Provided information

········

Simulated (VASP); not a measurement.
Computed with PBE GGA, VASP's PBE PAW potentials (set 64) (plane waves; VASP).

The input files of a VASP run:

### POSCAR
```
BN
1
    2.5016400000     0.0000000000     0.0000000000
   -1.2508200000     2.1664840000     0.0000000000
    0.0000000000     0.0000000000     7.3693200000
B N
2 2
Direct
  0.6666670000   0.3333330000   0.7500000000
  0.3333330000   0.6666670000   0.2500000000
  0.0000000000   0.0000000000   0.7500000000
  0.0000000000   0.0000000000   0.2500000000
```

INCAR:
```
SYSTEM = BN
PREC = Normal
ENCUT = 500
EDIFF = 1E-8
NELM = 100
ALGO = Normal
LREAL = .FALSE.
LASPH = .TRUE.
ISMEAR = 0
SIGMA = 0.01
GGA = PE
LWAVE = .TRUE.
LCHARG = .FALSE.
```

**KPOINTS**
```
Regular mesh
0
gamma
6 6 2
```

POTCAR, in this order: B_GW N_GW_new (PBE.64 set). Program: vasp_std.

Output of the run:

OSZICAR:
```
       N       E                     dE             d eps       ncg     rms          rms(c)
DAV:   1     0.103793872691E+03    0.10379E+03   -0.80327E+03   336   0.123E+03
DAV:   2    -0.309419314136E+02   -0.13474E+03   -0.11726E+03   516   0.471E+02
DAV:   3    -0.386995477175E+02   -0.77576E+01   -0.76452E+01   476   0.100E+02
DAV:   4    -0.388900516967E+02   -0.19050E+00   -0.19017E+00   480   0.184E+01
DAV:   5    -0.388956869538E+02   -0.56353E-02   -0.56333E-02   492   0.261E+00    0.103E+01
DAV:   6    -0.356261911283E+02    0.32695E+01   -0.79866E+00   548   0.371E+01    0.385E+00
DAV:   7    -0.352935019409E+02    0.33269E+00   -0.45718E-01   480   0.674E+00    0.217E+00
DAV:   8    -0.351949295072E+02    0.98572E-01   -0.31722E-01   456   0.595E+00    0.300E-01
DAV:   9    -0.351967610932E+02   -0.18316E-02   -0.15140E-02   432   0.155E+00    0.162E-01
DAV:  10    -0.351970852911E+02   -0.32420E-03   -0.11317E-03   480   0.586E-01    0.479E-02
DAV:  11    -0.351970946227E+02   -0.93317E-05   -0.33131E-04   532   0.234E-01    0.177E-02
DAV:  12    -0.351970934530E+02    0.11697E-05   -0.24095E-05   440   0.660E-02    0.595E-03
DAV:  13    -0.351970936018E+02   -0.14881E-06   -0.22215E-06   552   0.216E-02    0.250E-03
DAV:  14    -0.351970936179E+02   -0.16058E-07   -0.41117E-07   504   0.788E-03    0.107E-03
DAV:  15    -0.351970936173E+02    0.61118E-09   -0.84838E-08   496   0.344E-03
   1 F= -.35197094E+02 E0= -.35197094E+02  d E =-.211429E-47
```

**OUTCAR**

········

Requirement
What you output must be the lines from the opening of the material above up to and including the line with "POTCAR, in this", reproduced exactly.

Written answer
Simulated (VASP); not a measurement.
Computed with PBE GGA, VASP's PBE PAW potentials (set 64) (plane waves; VASP).

The input files of a VASP run:

### POSCAR
```
BN
1
    2.5016400000     0.0000000000     0.0000000000
   -1.2508200000     2.1664840000     0.0000000000
    0.0000000000     0.0000000000     7.3693200000
B N
2 2
Direct
  0.6666670000   0.3333330000   0.7500000000
  0.3333330000   0.6666670000   0.2500000000
  0.0000000000   0.0000000000   0.7500000000
  0.0000000000   0.0000000000   0.2500000000
```

INCAR:
```
SYSTEM = BN
PREC = Normal
ENCUT = 500
EDIFF = 1E-8
NELM = 100
ALGO = Normal
LREAL = .FALSE.
LASPH = .TRUE.
ISMEAR = 0
SIGMA = 0.01
GGA = PE
LWAVE = .TRUE.
LCHARG = .FALSE.
```

**KPOINTS**
```
Regular mesh
0
gamma
6 6 2
```

POTCAR, in this order: B_GW N_GW_new (PBE.64 set). Program: vasp_std.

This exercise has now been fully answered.